Task item. The records that follow must be repeated exactly as they stand.

Material shown.
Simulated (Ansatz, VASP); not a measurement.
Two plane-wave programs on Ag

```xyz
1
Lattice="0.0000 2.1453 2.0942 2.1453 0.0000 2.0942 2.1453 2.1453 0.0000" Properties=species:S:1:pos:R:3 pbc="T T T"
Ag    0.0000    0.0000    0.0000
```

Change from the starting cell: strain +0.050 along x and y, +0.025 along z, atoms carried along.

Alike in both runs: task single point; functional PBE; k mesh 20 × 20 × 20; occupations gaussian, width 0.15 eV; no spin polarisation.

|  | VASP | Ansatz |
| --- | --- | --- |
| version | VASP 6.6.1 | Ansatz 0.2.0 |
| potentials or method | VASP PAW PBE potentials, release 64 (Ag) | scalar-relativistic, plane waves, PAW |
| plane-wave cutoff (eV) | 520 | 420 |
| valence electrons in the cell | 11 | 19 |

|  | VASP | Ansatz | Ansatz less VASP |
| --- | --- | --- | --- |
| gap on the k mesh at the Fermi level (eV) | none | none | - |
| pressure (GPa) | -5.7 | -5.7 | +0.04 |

Written answer.
Simulated (Ansatz, VASP); not a measurement.
Two plane-wave programs on Ag

```xyz
1
Lattice="0.0000 2.1453 2.0942 2.1453 0.0000 2.0942 2.1453 2.1453 0.0000" Properties=species:S:1:pos:R:3 pbc="T T T"
Ag    0.0000    0.0000    0.0000
```

Change from the starting cell: strain +0.050 along x and y, +0.025 along z, atoms carried along.

Alike in both runs: task single point; functional PBE; k mesh 20 × 20 × 20; occupations gaussian, width 0.15 eV; no spin polarisation.

|  | VASP | Ansatz |
| --- | --- | --- |
| version | VASP 6.6.1 | Ansatz 0.2.0 |
| potentials or method | VASP PAW PBE potentials, release 64 (Ag) | scalar-relativistic, plane waves, PAW |
| plane-wave cutoff (eV) | 520 | 420 |
| valence electrons in the cell | 11 | 19 |

|  | VASP | Ansatz | Ansatz less VASP |
| --- | --- | --- | --- |
| gap on the k mesh at the Fermi level (eV) | none | none | - |
| pressure (GPa) | -5.7 | -5.7 | +0.04 |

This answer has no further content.